(Information begins)

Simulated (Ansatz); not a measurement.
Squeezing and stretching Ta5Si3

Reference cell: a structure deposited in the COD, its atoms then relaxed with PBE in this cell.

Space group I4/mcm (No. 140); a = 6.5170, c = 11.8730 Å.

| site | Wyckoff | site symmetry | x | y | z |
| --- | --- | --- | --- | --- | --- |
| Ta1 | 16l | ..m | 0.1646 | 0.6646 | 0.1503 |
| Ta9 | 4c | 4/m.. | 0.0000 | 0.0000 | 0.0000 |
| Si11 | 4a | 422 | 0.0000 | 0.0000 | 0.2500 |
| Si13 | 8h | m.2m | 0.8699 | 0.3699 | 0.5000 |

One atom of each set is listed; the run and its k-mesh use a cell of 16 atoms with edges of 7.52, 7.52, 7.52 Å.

(Information ends)

■ **Exercise**
Repeat all the material, keeping each line identical.

■ **Your response**
Simulated (Ansatz); not a measurement.
Squeezing and stretching Ta5Si3

Reference cell: a structure deposited in the COD, its atoms then relaxed with PBE in this cell.

Space group I4/mcm (No. 140); a = 6.5170, c = 11.8730 Å.

| site | Wyckoff | site symmetry | x | y | z |
| --- | --- | --- | --- | --- | --- |
| Ta1 | 16l | ..m | 0.1646 | 0.6646 | 0.1503 |
| Ta9 | 4c | 4/m.. | 0.0000 | 0.0000 | 0.0000 |
| Si11 | 4a | 422 | 0.0000 | 0.0000 | 0.2500 |
| Si13 | 8h | m.2m | 0.8699 | 0.3699 | 0.5000 |

One atom of each set is listed; the run and its k-mesh use a cell of 16 atoms with edges of 7.52, 7.52, 7.52 Å.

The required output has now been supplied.